BRIEF ▸
Take the listing below and print exactly the lines starting at the line containing "(The spins are starting values, not results.)" and ending at the line containing "Question: Why do", both ends included, and no others.

··········

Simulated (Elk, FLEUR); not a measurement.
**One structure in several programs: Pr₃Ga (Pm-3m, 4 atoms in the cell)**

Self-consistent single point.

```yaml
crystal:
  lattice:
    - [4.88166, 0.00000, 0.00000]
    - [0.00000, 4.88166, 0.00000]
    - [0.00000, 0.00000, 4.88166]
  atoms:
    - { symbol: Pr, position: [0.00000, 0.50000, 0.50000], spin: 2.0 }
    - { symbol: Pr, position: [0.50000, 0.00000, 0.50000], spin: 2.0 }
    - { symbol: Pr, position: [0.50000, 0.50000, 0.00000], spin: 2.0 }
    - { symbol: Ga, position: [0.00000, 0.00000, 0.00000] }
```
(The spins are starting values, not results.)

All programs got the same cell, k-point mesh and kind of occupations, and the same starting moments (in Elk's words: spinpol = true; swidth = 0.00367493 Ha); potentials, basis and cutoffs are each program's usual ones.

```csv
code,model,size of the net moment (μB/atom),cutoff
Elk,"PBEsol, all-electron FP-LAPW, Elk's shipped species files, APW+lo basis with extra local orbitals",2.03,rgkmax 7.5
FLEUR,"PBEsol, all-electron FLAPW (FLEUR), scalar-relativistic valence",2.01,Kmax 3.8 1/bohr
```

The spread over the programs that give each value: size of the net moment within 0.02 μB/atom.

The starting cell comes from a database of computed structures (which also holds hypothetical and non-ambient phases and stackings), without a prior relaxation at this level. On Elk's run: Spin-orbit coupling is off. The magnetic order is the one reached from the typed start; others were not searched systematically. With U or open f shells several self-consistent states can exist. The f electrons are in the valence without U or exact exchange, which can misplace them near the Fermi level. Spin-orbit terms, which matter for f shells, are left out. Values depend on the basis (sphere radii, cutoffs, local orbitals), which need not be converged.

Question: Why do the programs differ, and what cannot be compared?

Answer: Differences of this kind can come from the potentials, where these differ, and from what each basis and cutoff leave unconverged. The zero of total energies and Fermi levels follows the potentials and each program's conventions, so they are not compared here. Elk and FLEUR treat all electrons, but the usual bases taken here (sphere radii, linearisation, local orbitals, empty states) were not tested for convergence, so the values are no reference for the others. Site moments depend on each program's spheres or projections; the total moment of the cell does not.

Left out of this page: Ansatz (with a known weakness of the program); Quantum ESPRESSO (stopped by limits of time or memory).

··········

TASK OUTPUT ▸
(The spins are starting values, not results.)

All programs got the same cell, k-point mesh and kind of occupations, and the same starting moments (in Elk's words: spinpol = true; swidth = 0.00367493 Ha); potentials, basis and cutoffs are each program's usual ones.

```csv
code,model,size of the net moment (μB/atom),cutoff
Elk,"PBEsol, all-electron FP-LAPW, Elk's shipped species files, APW+lo basis with extra local orbitals",2.03,rgkmax 7.5
FLEUR,"PBEsol, all-electron FLAPW (FLEUR), scalar-relativistic valence",2.01,Kmax 3.8 1/bohr
```

The spread over the programs that give each value: size of the net moment within 0.02 μB/atom.

The starting cell comes from a database of computed structures (which also holds hypothetical and non-ambient phases and stackings), without a prior relaxation at this level. On Elk's run: Spin-orbit coupling is off. The magnetic order is the one reached from the typed start; others were not searched systematically. With U or open f shells several self-consistent states can exist. The f electrons are in the valence without U or exact exchange, which can misplace them near the Fermi level. Spin-orbit terms, which matter for f shells, are left out. Values depend on the basis (sphere radii, cutoffs, local orbitals), which need not be converged.

Question: Why do the programs differ, and what cannot be compared?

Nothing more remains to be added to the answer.